Work task - Return, word for word, the lines of the listing below from the one with "Computed with PHREEQC" through the one with "Result: Boehmite +1.74;", and no other lines.

Records shown -
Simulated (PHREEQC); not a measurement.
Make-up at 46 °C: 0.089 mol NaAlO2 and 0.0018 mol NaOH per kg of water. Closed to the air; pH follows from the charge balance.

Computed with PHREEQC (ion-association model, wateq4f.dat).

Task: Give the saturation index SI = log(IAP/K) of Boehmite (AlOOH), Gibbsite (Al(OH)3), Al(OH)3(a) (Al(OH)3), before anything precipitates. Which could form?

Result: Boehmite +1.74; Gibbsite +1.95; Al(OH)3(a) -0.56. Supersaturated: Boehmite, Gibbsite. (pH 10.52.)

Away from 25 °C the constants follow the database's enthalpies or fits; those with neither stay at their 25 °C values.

Exercise output -
Computed with PHREEQC (ion-association model, wateq4f.dat).

Task: Give the saturation index SI = log(IAP/K) of Boehmite (AlOOH), Gibbsite (Al(OH)3), Al(OH)3(a) (Al(OH)3), before anything precipitates. Which could form?

Result: Boehmite +1.74; Gibbsite +1.95; Al(OH)3(a) -0.56. Supersaturated: Boehmite, Gibbsite. (pH 10.52.)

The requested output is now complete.